▶ **Activity**: Set down all of the records exactly, leaving none out.

▶ **Extracted entries**:
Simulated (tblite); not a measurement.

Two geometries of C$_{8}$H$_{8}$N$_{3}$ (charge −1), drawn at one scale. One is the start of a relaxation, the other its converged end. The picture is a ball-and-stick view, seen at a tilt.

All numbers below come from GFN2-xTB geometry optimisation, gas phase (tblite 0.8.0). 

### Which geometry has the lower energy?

▶ **Written solution**:
Simulated (tblite); not a measurement.

Two geometries of C$_{8}$H$_{8}$N$_{3}$ (charge −1), drawn at one scale. One is the start of a relaxation, the other its converged end. The picture is a ball-and-stick view, seen at a tilt.

All numbers below come from GFN2-xTB geometry optimisation, gas phase (tblite 0.8.0). 

### Which geometry has the lower energy?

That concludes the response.